Entries supplied
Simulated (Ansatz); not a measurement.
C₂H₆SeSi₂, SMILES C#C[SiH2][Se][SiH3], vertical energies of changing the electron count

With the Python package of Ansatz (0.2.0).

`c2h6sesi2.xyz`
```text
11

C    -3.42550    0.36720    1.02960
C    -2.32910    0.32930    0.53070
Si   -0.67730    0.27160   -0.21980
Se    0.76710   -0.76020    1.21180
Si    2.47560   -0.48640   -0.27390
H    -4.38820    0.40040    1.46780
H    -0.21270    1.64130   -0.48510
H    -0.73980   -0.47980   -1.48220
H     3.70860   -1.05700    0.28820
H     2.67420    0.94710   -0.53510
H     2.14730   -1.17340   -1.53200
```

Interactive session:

Task item
Write the records out once more. Each line must match.

Worked solution
Simulated (Ansatz); not a measurement.
C₂H₆SeSi₂, SMILES C#C[SiH2][Se][SiH3], vertical energies of changing the electron count

With the Python package of Ansatz (0.2.0).

`c2h6sesi2.xyz`
```text
11

C    -3.42550    0.36720    1.02960
C    -2.32910    0.32930    0.53070
Si   -0.67730    0.27160   -0.21980
Se    0.76710   -0.76020    1.21180
Si    2.47560   -0.48640   -0.27390
H    -4.38820    0.40040    1.46780
H    -0.21270    1.64130   -0.48510
H    -0.73980   -0.47980   -1.48220
H     3.70860   -1.05700    0.28820
H     2.67420    0.94710   -0.53510
H     2.14730   -1.17340   -1.53200
```

Interactive session:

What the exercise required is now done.